Action item
Give back an exact copy of the lines below, from the first through the line with "mesh: 7 × 7 × 7"; please stop there.

BEGIN

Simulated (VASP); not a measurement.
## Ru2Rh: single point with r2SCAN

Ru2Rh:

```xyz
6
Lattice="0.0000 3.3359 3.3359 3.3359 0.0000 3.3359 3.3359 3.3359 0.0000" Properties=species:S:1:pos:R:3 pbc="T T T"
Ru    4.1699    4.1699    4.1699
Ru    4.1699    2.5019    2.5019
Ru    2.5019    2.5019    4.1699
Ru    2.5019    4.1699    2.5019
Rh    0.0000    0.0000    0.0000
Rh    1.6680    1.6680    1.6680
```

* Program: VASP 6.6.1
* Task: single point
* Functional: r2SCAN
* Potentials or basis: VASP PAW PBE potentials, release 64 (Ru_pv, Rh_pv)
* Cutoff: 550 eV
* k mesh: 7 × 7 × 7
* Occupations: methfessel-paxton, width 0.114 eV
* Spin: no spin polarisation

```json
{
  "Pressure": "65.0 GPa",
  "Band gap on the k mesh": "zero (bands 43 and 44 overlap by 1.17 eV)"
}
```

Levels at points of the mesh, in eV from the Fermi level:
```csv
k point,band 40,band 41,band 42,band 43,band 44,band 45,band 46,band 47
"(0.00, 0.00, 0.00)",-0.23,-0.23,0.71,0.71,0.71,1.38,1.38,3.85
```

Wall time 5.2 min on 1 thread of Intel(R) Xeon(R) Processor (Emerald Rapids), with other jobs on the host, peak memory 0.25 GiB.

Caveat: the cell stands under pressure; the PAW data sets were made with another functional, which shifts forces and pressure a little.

END

Written answer
Simulated (VASP); not a measurement.
## Ru2Rh: single point with r2SCAN

Ru2Rh:

```xyz
6
Lattice="0.0000 3.3359 3.3359 3.3359 0.0000 3.3359 3.3359 3.3359 0.0000" Properties=species:S:1:pos:R:3 pbc="T T T"
Ru    4.1699    4.1699    4.1699
Ru    4.1699    2.5019    2.5019
Ru    2.5019    2.5019    4.1699
Ru    2.5019    4.1699    2.5019
Rh    0.0000    0.0000    0.0000
Rh    1.6680    1.6680    1.6680
```

* Program: VASP 6.6.1
* Task: single point
* Functional: r2SCAN
* Potentials or basis: VASP PAW PBE potentials, release 64 (Ru_pv, Rh_pv)
* Cutoff: 550 eV
* k mesh: 7 × 7 × 7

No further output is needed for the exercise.